---- Provided material

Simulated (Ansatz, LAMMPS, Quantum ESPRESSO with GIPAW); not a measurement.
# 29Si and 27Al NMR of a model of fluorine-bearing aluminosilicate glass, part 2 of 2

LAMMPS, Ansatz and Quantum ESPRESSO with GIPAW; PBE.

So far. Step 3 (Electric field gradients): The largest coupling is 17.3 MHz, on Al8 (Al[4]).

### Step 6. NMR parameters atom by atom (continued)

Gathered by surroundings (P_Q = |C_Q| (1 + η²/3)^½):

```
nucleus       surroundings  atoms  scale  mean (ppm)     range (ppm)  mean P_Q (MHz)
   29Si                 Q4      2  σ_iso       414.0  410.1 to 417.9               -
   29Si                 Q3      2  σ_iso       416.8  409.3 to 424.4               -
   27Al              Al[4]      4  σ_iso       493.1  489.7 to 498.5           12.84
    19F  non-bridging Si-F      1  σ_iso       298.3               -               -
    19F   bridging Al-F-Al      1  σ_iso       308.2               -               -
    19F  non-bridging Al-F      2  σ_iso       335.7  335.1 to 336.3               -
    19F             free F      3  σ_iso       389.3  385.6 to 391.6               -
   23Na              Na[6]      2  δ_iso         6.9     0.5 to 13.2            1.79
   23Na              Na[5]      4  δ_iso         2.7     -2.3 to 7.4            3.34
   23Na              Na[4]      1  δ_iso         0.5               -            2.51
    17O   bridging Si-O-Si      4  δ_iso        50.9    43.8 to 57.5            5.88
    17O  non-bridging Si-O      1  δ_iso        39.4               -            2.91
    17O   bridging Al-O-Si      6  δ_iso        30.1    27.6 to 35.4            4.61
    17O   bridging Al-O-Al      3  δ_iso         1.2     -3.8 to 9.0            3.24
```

--------

*Task item*. Retype the listing above, word for word, from its first line to the line containing "### Step 6.", both ends included.

*Written answer*.
Simulated (Ansatz, LAMMPS, Quantum ESPRESSO with GIPAW); not a measurement.
# 29Si and 27Al NMR of a model of fluorine-bearing aluminosilicate glass, part 2 of 2

LAMMPS, Ansatz and Quantum ESPRESSO with GIPAW; PBE.

So far. Step 3 (Electric field gradients): The largest coupling is 17.3 MHz, on Al8 (Al[4]).

### Step 6. NMR parameters atom by atom (continued)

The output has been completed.